BEGIN GIVEN INFORMATION

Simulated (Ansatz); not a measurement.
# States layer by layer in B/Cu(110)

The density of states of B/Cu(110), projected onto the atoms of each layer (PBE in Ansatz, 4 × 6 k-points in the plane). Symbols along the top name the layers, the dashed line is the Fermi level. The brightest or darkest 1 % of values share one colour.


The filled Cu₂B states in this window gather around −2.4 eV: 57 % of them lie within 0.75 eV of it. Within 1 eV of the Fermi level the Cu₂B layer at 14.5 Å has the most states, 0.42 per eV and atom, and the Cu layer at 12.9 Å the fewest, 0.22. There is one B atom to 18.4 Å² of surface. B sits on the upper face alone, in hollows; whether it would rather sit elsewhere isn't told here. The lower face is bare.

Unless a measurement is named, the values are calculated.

END GIVEN INFORMATION

## WORK REQUEST
Go through the entries above and reproduce each one exactly.

## WRITTEN ANSWER
Simulated (Ansatz); not a measurement.
# States layer by layer in B/Cu(110)

The density of states of B/Cu(110), projected onto the atoms of each layer (PBE in Ansatz, 4 × 6 k-points in the plane). Symbols along the top name the layers, the dashed line is the Fermi level. The brightest or darkest 1 % of values share one colour.


The filled Cu₂B states in this window gather around −2.4 eV: 57 % of them lie within 0.75 eV of it. Within 1 eV of the Fermi level the Cu₂B layer at 14.5 Å has the most states, 0.42 per eV and atom, and the Cu layer at 12.9 Å the fewest, 0.22. There is one B atom to 18.4 Å² of surface. B sits on the upper face alone, in hollows; whether it would rather sit elsewhere isn't told here. The lower face is bare.

Unless a measurement is named, the values are calculated.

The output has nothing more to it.